━━━━━━

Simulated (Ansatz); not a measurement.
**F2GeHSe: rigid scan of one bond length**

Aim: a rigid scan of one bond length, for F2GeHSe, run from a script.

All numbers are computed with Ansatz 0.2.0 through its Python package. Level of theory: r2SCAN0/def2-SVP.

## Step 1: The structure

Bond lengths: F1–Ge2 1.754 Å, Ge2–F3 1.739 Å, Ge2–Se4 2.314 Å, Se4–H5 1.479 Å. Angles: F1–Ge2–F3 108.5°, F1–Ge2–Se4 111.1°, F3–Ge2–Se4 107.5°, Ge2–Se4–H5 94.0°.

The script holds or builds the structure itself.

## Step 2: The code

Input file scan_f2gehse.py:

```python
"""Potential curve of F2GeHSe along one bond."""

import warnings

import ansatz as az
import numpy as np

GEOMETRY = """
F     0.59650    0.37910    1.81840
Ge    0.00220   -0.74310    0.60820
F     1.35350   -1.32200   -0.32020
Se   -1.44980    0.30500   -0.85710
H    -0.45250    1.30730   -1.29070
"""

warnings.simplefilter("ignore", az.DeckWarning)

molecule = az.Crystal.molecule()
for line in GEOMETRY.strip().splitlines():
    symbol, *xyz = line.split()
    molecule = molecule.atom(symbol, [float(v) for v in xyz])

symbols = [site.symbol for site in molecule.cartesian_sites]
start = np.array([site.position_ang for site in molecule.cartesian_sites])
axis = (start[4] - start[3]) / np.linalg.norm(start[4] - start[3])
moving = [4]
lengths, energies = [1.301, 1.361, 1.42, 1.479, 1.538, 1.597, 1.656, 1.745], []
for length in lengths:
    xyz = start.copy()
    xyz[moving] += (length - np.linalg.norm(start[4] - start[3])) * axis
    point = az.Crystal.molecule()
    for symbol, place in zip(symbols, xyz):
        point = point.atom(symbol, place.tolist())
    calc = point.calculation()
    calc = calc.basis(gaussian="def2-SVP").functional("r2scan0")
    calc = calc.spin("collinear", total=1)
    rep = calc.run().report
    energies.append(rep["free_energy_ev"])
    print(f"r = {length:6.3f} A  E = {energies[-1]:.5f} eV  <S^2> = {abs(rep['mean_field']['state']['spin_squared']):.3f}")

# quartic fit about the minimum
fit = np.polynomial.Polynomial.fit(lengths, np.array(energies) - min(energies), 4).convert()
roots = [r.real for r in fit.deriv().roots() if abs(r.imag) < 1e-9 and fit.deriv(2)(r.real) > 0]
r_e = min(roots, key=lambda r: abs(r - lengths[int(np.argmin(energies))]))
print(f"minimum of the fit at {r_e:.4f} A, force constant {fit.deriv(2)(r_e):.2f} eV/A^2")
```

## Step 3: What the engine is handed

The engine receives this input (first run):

━━━━━━

*Work item:* The stretch of entries above that starts with the line containing "All numbers are" and goes on through the line containing "## Step 3: What the engine is handed" is to be transcribed exactly, and no other line is to be transcribed.

*Task response:*
All numbers are computed with Ansatz 0.2.0 through its Python package. Level of theory: r2SCAN0/def2-SVP.

## Step 1: The structure

Bond lengths: F1–Ge2 1.754 Å, Ge2–F3 1.739 Å, Ge2–Se4 2.314 Å, Se4–H5 1.479 Å. Angles: F1–Ge2–F3 108.5°, F1–Ge2–Se4 111.1°, F3–Ge2–Se4 107.5°, Ge2–Se4–H5 94.0°.

The script holds or builds the structure itself.

## Step 2: The code

Input file scan_f2gehse.py:

```python
"""Potential curve of F2GeHSe along one bond."""

import warnings

import ansatz as az
import numpy as np

GEOMETRY = """
F     0.59650    0.37910    1.81840
Ge    0.00220   -0.74310    0.60820
F     1.35350   -1.32200   -0.32020
Se   -1.44980    0.30500   -0.85710
H    -0.45250    1.30730   -1.29070
"""

warnings.simplefilter("ignore", az.DeckWarning)

molecule = az.Crystal.molecule()
for line in GEOMETRY.strip().splitlines():
    symbol, *xyz = line.split()
    molecule = molecule.atom(symbol, [float(v) for v in xyz])

symbols = [site.symbol for site in molecule.cartesian_sites]
start = np.array([site.position_ang for site in molecule.cartesian_sites])
axis = (start[4] - start[3]) / np.linalg.norm(start[4] - start[3])
moving = [4]
lengths, energies = [1.301, 1.361, 1.42, 1.479, 1.538, 1.597, 1.656, 1.745], []
for length in lengths:
    xyz = start.copy()
    xyz[moving] += (length - np.linalg.norm(start[4] - start[3])) * axis
    point = az.Crystal.molecule()
    for symbol, place in zip(symbols, xyz):
        point = point.atom(symbol, place.tolist())
    calc = point.calculation()
    calc = calc.basis(gaussian="def2-SVP").functional("r2scan0")
    calc = calc.spin("collinear", total=1)
    rep = calc.run().report
    energies.append(rep["free_energy_ev"])
    print(f"r = {length:6.3f} A  E = {energies[-1]:.5f} eV  <S^2> = {abs(rep['mean_field']['state']['spin_squared']):.3f}")

# quartic fit about the minimum
fit = np.polynomial.Polynomial.fit(lengths, np.array(energies) - min(energies), 4).convert()
roots = [r.real for r in fit.deriv().roots() if abs(r.imag) < 1e-9 and fit.deriv(2)(r.real) > 0]
r_e = min(roots, key=lambda r: abs(r - lengths[int(np.argmin(energies))]))
print(f"minimum of the fit at {r_e:.4f} A, force constant {fit.deriv(2)(r_e):.2f} eV/A^2")
```

## Step 3: What the engine is handed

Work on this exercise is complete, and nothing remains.